DATA UNDER STUDY -
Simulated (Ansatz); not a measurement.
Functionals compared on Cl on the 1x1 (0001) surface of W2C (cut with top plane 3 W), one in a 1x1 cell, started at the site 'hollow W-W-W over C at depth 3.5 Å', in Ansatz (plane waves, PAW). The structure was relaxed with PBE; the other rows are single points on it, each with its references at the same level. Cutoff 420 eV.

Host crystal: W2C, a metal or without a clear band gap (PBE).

WORK INSTRUCTION - Could every record be printed again exactly as it reads?

YOUR SOLUTION -
Simulated (Ansatz); not a measurement.
Functionals compared on Cl on the 1x1 (0001) surface of W2C (cut with top plane 3 W), one in a 1x1 cell, started at the site 'hollow W-W-W over C at depth 3.5 Å', in Ansatz (plane waves, PAW). The structure was relaxed with PBE; the other rows are single points on it, each with its references at the same level. Cutoff 420 eV.

Host crystal: W2C, a metal or without a clear band gap (PBE).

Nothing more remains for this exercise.